* Dataset

####################

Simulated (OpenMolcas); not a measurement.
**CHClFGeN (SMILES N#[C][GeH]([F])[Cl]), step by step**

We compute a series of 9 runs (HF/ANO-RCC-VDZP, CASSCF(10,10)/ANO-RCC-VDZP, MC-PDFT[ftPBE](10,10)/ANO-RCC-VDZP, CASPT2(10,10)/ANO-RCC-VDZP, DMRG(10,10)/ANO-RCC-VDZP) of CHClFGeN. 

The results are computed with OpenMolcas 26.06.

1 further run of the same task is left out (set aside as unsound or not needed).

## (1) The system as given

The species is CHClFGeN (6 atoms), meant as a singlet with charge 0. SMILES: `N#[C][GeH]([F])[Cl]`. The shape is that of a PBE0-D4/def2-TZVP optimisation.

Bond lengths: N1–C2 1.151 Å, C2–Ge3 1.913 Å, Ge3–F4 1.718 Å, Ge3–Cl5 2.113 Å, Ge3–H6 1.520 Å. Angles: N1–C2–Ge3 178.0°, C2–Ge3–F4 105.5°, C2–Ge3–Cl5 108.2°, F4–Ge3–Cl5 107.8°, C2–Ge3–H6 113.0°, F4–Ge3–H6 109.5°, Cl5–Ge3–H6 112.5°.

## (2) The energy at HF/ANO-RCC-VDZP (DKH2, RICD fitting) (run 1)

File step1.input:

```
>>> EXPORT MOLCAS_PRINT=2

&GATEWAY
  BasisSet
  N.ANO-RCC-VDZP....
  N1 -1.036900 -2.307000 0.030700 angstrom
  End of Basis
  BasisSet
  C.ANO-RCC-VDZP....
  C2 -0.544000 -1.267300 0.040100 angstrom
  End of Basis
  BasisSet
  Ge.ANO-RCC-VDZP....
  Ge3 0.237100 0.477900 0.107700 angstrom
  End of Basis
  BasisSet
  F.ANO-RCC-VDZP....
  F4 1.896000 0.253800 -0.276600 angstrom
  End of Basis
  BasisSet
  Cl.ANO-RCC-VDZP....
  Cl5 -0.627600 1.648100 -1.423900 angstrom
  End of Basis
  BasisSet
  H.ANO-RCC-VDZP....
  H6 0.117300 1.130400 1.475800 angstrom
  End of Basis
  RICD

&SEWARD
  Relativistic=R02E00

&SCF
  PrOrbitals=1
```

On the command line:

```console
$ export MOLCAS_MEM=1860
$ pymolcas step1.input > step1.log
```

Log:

####################

* Work instruction
The answer should consist solely of the lines from the first line above through the one with "The results are", both included, repeated exactly.

* Written answer
Simulated (OpenMolcas); not a measurement.
**CHClFGeN (SMILES N#[C][GeH]([F])[Cl]), step by step**

We compute a series of 9 runs (HF/ANO-RCC-VDZP, CASSCF(10,10)/ANO-RCC-VDZP, MC-PDFT[ftPBE](10,10)/ANO-RCC-VDZP, CASPT2(10,10)/ANO-RCC-VDZP, DMRG(10,10)/ANO-RCC-VDZP) of CHClFGeN. 

The results are computed with OpenMolcas 26.06.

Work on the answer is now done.